--- START ---
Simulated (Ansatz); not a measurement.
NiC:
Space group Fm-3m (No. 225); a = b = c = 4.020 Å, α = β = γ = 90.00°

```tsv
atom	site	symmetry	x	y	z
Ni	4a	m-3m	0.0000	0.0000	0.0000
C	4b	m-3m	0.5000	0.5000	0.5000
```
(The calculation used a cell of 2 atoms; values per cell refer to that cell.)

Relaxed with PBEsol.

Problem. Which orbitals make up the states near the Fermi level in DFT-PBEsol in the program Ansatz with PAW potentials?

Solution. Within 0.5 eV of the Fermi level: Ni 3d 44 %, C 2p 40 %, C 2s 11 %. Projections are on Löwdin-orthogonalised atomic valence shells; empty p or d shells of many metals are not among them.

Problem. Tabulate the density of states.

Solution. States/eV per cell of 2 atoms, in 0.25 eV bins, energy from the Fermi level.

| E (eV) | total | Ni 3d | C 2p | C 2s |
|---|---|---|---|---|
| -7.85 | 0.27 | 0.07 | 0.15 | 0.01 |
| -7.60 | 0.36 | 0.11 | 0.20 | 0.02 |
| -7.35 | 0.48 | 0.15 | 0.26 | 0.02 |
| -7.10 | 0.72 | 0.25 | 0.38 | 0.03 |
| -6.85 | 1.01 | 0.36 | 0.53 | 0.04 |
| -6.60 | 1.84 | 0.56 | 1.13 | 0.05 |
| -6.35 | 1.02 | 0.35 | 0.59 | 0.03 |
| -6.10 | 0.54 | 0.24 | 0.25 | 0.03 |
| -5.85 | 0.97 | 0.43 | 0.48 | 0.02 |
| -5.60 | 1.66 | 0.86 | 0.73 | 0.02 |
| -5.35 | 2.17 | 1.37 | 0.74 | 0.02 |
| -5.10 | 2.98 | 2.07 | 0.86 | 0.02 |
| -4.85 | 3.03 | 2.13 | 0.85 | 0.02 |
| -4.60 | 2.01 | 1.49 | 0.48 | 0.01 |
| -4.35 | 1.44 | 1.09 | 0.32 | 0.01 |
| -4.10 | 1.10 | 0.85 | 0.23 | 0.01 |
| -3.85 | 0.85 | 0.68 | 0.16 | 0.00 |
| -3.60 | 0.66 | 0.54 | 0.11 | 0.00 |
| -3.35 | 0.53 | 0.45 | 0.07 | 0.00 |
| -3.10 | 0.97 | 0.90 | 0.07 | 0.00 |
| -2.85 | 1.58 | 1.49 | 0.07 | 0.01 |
--- END ---

WORK INSTRUCTION.
Looking back over the data above, restate word for word the lines that begin at the line with "0.32 | 0.01 |" and end at the line with "0.90 | 0.07 | 0.00 |", inclusive.

REPLY.
| -4.35 | 1.44 | 1.09 | 0.32 | 0.01 |
| -4.10 | 1.10 | 0.85 | 0.23 | 0.01 |
| -3.85 | 0.85 | 0.68 | 0.16 | 0.00 |
| -3.60 | 0.66 | 0.54 | 0.11 | 0.00 |
| -3.35 | 0.53 | 0.45 | 0.07 | 0.00 |
| -3.10 | 0.97 | 0.90 | 0.07 | 0.00 |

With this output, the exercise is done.